• **REQUIREMENT**
The records that follow must be transcribed exactly, each one in full.

• **THE DATA**
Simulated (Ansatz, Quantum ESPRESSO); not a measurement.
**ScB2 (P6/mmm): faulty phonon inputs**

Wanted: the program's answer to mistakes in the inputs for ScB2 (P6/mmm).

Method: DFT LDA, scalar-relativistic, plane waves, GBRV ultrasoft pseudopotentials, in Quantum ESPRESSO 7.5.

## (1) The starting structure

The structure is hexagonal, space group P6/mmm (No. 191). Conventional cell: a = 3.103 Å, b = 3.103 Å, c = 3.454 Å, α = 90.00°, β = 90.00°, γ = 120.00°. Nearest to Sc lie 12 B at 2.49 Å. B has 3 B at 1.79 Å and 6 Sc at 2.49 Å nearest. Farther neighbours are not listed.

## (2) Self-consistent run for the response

• **TASK RESPONSE**
Simulated (Ansatz, Quantum ESPRESSO); not a measurement.
**ScB2 (P6/mmm): faulty phonon inputs**

Wanted: the program's answer to mistakes in the inputs for ScB2 (P6/mmm).

Method: DFT LDA, scalar-relativistic, plane waves, GBRV ultrasoft pseudopotentials, in Quantum ESPRESSO 7.5.

## (1) The starting structure

The structure is hexagonal, space group P6/mmm (No. 191). Conventional cell: a = 3.103 Å, b = 3.103 Å, c = 3.454 Å, α = 90.00°, β = 90.00°, γ = 120.00°. Nearest to Sc lie 12 B at 2.49 Å. B has 3 B at 1.79 Å and 6 Sc at 2.49 Å nearest. Farther neighbours are not listed.

## (2) Self-consistent run for the response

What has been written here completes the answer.